- **WORK ITEM**
Below are records to write out again, exactly as they read.

%%

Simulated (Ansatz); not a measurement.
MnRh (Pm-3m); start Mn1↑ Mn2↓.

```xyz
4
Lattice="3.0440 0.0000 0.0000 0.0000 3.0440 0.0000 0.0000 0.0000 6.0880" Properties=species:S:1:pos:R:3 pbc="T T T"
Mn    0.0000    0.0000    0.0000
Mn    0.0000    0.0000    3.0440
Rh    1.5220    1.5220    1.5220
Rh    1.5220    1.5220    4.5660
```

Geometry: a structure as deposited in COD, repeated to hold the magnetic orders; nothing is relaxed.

%%

- **EXERCISE OUTPUT**
Simulated (Ansatz); not a measurement.
MnRh (Pm-3m); start Mn1↑ Mn2↓.

```xyz
4
Lattice="3.0440 0.0000 0.0000 0.0000 3.0440 0.0000 0.0000 0.0000 6.0880" Properties=species:S:1:pos:R:3 pbc="T T T"
Mn    0.0000    0.0000    0.0000
Mn    0.0000    0.0000    3.0440
Rh    1.5220    1.5220    1.5220
Rh    1.5220    1.5220    4.5660
```

Geometry: a structure as deposited in COD, repeated to hold the magnetic orders; nothing is relaxed.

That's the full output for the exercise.